────────────────

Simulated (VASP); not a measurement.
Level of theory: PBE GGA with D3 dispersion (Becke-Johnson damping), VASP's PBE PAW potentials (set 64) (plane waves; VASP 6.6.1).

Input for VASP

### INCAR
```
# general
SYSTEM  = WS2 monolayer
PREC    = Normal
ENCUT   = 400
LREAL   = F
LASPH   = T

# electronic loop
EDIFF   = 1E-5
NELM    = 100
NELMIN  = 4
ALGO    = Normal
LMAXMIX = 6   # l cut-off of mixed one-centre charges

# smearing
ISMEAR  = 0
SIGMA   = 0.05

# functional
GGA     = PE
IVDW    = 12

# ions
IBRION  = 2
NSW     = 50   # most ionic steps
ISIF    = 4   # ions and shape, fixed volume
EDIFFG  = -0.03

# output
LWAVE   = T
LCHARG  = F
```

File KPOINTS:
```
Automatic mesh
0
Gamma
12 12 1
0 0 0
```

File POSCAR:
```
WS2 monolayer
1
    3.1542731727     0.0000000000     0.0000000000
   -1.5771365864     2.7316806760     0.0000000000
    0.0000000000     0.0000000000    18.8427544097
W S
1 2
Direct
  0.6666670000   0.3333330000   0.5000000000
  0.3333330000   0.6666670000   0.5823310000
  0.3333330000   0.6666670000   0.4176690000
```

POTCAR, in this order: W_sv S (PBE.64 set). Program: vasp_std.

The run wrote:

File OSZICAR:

────────────────

> _Task item_
The records above are to be copied in full, exactly as written.

> _Exercise answer_
Simulated (VASP); not a measurement.
Level of theory: PBE GGA with D3 dispersion (Becke-Johnson damping), VASP's PBE PAW potentials (set 64) (plane waves; VASP 6.6.1).

Input for VASP

### INCAR
```
# general
SYSTEM  = WS2 monolayer
PREC    = Normal
ENCUT   = 400
LREAL   = F
LASPH   = T

# electronic loop
EDIFF   = 1E-5
NELM    = 100
NELMIN  = 4
ALGO    = Normal
LMAXMIX = 6   # l cut-off of mixed one-centre charges

# smearing
ISMEAR  = 0
SIGMA   = 0.05

# functional
GGA     = PE
IVDW    = 12

# ions
IBRION  = 2
NSW     = 50   # most ionic steps
ISIF    = 4   # ions and shape, fixed volume
EDIFFG  = -0.03

# output
LWAVE   = T
LCHARG  = F
```

File KPOINTS:
```
Automatic mesh
0
Gamma
12 12 1
0 0 0
```

File POSCAR:
```
WS2 monolayer
1
    3.1542731727     0.0000000000     0.0000000000
   -1.5771365864     2.7316806760     0.0000000000
    0.0000000000     0.0000000000    18.8427544097
W S
1 2
Direct
  0.6666670000   0.3333330000   0.5000000000
  0.3333330000   0.6666670000   0.5823310000
  0.3333330000   0.6666670000   0.4176690000
```

POTCAR, in this order: W_sv S (PBE.64 set). Program: vasp_std.

The run wrote:

File OSZICAR:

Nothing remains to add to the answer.